# # # # # # #

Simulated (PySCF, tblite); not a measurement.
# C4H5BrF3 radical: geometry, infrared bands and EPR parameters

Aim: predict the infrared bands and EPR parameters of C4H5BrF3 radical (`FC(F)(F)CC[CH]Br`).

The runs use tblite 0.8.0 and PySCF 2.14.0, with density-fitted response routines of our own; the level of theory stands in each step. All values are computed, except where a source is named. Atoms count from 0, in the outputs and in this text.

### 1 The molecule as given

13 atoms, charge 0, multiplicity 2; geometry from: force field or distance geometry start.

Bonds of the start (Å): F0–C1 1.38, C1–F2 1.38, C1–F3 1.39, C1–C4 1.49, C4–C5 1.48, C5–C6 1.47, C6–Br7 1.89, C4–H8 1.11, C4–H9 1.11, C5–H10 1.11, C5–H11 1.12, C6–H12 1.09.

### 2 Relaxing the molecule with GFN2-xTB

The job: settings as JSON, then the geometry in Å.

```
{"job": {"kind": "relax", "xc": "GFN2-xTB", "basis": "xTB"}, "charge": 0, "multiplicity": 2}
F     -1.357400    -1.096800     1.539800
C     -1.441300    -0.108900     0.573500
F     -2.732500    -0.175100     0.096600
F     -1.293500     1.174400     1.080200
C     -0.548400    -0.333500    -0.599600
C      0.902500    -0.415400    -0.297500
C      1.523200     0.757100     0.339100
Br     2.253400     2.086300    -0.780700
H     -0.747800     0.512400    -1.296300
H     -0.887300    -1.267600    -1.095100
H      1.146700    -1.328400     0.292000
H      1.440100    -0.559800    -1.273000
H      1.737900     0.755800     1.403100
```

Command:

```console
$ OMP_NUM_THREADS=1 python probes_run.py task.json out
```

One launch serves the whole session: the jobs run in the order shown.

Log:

# # # # # # #

#### Action item:
Lines from the first one above through the line containing "Aim: predict the" are to be retyped exactly, both included, and nothing more.

#### Response area:
Simulated (PySCF, tblite); not a measurement.
# C4H5BrF3 radical: geometry, infrared bands and EPR parameters

Aim: predict the infrared bands and EPR parameters of C4H5BrF3 radical (`FC(F)(F)CC[CH]Br`).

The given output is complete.